**Supplied entries**
[Start of Attachment]

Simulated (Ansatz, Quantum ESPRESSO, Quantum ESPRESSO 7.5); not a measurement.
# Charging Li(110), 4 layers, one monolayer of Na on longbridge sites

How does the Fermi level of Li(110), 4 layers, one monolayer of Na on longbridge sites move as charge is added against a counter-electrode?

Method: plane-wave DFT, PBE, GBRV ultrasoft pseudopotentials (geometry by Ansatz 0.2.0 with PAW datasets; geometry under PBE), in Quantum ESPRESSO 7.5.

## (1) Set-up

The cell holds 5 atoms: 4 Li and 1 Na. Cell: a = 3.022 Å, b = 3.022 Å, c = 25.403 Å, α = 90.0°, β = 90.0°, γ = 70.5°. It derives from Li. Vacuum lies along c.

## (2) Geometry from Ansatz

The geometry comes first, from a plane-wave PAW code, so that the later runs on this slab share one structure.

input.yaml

[End of Attachment]

**Work instruction**
The records above must be retyped in full, exactly.

**Exercise response**
Simulated (Ansatz, Quantum ESPRESSO, Quantum ESPRESSO 7.5); not a measurement.
# Charging Li(110), 4 layers, one monolayer of Na on longbridge sites

How does the Fermi level of Li(110), 4 layers, one monolayer of Na on longbridge sites move as charge is added against a counter-electrode?

Method: plane-wave DFT, PBE, GBRV ultrasoft pseudopotentials (geometry by Ansatz 0.2.0 with PAW datasets; geometry under PBE), in Quantum ESPRESSO 7.5.

## (1) Set-up

The cell holds 5 atoms: 4 Li and 1 Na. Cell: a = 3.022 Å, b = 3.022 Å, c = 25.403 Å, α = 90.0°, β = 90.0°, γ = 70.5°. It derives from Li. Vacuum lies along c.

## (2) Geometry from Ansatz

The geometry comes first, from a plane-wave PAW code, so that the later runs on this slab share one structure.

input.yaml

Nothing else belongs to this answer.